Required action
Start at the line below containing "a ballistic channel?" and stop at the line containing "for dilute carriers.". Repeat every line of that stretch exactly, and nothing outside it.

Record excerpts
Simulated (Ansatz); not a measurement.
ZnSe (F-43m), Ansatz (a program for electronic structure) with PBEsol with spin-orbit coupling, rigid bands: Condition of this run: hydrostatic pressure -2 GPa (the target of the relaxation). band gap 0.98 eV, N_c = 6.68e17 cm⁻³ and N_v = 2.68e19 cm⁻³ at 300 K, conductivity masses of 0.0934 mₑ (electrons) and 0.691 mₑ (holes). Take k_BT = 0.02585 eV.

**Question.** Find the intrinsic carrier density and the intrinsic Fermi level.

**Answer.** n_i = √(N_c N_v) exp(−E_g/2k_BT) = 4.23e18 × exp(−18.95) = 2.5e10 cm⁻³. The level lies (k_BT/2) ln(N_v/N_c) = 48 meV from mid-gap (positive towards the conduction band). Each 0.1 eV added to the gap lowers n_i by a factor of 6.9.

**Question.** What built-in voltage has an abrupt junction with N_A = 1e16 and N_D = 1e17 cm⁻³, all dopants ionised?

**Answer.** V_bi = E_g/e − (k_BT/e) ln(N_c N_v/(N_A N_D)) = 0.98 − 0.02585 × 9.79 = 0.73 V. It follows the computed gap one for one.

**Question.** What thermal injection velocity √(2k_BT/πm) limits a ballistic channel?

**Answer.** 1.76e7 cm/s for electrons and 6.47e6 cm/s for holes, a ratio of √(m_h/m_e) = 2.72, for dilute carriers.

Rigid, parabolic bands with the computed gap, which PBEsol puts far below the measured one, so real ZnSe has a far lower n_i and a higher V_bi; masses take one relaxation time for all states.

Reply
**Question.** What thermal injection velocity √(2k_BT/πm) limits a ballistic channel?

**Answer.** 1.76e7 cm/s for electrons and 6.47e6 cm/s for holes, a ratio of √(m_h/m_e) = 2.72, for dilute carriers.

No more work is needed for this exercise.